- _Supplied entries_
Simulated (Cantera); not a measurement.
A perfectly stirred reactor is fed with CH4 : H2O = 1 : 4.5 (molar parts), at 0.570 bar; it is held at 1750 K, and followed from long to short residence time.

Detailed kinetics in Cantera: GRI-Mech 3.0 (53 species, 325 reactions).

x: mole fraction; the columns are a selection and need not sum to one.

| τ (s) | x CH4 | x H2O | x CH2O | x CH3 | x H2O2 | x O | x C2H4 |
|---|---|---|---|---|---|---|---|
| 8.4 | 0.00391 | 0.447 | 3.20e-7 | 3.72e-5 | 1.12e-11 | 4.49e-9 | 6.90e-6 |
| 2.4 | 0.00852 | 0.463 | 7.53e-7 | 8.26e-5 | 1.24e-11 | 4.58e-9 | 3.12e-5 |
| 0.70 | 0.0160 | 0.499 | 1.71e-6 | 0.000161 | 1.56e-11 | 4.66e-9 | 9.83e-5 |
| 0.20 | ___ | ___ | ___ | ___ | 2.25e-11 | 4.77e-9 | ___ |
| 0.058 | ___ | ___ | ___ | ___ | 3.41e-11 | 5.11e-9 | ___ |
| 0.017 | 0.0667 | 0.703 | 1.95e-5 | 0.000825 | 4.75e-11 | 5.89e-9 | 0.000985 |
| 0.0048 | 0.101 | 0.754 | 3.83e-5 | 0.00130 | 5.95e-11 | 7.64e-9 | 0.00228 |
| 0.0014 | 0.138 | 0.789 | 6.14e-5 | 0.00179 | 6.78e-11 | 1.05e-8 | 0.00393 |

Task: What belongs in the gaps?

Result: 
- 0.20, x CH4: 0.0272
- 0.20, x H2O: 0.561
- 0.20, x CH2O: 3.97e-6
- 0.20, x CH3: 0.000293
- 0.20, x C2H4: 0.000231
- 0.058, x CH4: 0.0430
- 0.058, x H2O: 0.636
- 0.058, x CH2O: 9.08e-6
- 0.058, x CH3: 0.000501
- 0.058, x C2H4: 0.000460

- _Work request_
Return the span of lines in the data above that opens at the line with "- 0.20, x H2O: 0.561" and closes at the line with "- 0.058, x CH3: 0.000501", exactly, ends included, nothing else.

- _Answer section_
- 0.20, x H2O: 0.561
- 0.20, x CH2O: 3.97e-6
- 0.20, x CH3: 0.000293
- 0.20, x C2H4: 0.000231
- 0.058, x CH4: 0.0430
- 0.058, x H2O: 0.636
- 0.058, x CH2O: 9.08e-6
- 0.058, x CH3: 0.000501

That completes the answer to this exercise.